___ Study material ___
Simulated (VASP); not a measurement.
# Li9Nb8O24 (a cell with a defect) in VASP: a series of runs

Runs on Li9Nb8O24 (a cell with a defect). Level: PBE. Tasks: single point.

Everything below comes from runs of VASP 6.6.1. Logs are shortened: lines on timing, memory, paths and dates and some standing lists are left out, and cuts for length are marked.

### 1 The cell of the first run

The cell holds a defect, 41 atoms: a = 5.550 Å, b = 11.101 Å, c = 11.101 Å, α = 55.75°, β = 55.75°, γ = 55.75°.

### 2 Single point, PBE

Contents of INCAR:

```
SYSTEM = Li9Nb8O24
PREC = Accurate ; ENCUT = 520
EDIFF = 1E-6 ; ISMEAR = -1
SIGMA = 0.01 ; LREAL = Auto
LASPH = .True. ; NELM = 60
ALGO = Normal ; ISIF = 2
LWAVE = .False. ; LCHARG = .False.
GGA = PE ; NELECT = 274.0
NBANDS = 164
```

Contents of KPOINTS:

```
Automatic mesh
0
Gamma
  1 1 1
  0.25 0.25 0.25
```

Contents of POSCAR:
___

• _Brief_
Write down again the exact lines running from the beginning of the data to the line containing "Everything below comes", with both ends included.

• _Response box_
Simulated (VASP); not a measurement.
# Li9Nb8O24 (a cell with a defect) in VASP: a series of runs

Runs on Li9Nb8O24 (a cell with a defect). Level: PBE. Tasks: single point.

Everything below comes from runs of VASP 6.6.1. Logs are shortened: lines on timing, memory, paths and dates and some standing lists are left out, and cuts for length are marked.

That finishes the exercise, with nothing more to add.